- [Work instruction]: Start to finish, repeat the records exactly.

START Entries supplied
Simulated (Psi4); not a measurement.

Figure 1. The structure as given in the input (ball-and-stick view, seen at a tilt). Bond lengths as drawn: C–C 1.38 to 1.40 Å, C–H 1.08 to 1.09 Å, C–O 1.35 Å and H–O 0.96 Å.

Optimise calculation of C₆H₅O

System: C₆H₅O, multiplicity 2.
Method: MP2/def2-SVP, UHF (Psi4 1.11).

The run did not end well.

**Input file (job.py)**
END Entries supplied

- [Task response]:
Simulated (Psi4); not a measurement.

Figure 1. The structure as given in the input (ball-and-stick view, seen at a tilt). Bond lengths as drawn: C–C 1.38 to 1.40 Å, C–H 1.08 to 1.09 Å, C–O 1.35 Å and H–O 0.96 Å.

Optimise calculation of C₆H₅O

System: C₆H₅O, multiplicity 2.
Method: MP2/def2-SVP, UHF (Psi4 1.11).

The run did not end well.

**Input file (job.py)**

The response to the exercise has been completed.